_Data_.
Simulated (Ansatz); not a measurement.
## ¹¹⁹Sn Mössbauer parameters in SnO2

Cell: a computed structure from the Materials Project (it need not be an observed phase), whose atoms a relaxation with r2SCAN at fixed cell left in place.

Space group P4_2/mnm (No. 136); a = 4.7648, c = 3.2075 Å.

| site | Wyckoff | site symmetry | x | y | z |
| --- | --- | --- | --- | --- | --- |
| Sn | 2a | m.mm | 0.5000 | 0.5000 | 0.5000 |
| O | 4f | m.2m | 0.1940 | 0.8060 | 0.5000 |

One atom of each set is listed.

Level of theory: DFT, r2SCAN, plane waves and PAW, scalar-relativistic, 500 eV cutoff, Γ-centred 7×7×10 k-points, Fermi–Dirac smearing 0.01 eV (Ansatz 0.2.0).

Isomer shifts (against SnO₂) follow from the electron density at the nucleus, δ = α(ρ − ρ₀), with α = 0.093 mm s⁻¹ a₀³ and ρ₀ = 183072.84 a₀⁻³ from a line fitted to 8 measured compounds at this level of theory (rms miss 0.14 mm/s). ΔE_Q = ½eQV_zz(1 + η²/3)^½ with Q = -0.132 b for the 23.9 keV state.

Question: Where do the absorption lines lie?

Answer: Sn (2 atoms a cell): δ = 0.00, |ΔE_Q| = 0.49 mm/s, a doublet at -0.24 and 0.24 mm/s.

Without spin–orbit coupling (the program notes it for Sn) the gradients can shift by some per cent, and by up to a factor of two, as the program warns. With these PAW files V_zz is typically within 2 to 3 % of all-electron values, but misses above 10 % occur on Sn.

_Assigned task_. Return only the exact lines from the opening of the records through the line that contains "Level of theory: DFT, r2SCAN, plane", both included.

_Expected answer_.
Simulated (Ansatz); not a measurement.
## ¹¹⁹Sn Mössbauer parameters in SnO2

Cell: a computed structure from the Materials Project (it need not be an observed phase), whose atoms a relaxation with r2SCAN at fixed cell left in place.

Space group P4_2/mnm (No. 136); a = 4.7648, c = 3.2075 Å.

| site | Wyckoff | site symmetry | x | y | z |
| --- | --- | --- | --- | --- | --- |
| Sn | 2a | m.mm | 0.5000 | 0.5000 | 0.5000 |
| O | 4f | m.2m | 0.1940 | 0.8060 | 0.5000 |

One atom of each set is listed.

Level of theory: DFT, r2SCAN, plane waves and PAW, scalar-relativistic, 500 eV cutoff, Γ-centred 7×7×10 k-points, Fermi–Dirac smearing 0.01 eV (Ansatz 0.2.0).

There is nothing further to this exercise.